Data extract =>
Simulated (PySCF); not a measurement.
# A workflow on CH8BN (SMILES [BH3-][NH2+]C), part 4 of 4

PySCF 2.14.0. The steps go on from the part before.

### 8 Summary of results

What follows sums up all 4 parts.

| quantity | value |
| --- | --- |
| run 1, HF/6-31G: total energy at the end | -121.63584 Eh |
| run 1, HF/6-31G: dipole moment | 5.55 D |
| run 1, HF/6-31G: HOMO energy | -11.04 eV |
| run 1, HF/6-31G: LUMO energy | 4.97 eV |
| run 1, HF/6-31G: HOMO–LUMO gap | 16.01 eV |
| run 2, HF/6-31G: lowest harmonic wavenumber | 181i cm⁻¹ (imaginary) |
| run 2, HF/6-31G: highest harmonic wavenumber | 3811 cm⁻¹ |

Exercise => Line for line, set down the listing above again.

Exercise output =>
Simulated (PySCF); not a measurement.
# A workflow on CH8BN (SMILES [BH3-][NH2+]C), part 4 of 4

PySCF 2.14.0. The steps go on from the part before.

### 8 Summary of results

What follows sums up all 4 parts.

| quantity | value |
| --- | --- |
| run 1, HF/6-31G: total energy at the end | -121.63584 Eh |
| run 1, HF/6-31G: dipole moment | 5.55 D |
| run 1, HF/6-31G: HOMO energy | -11.04 eV |
| run 1, HF/6-31G: LUMO energy | 4.97 eV |
| run 1, HF/6-31G: HOMO–LUMO gap | 16.01 eV |
| run 2, HF/6-31G: lowest harmonic wavenumber | 181i cm⁻¹ (imaginary) |
| run 2, HF/6-31G: highest harmonic wavenumber | 3811 cm⁻¹ |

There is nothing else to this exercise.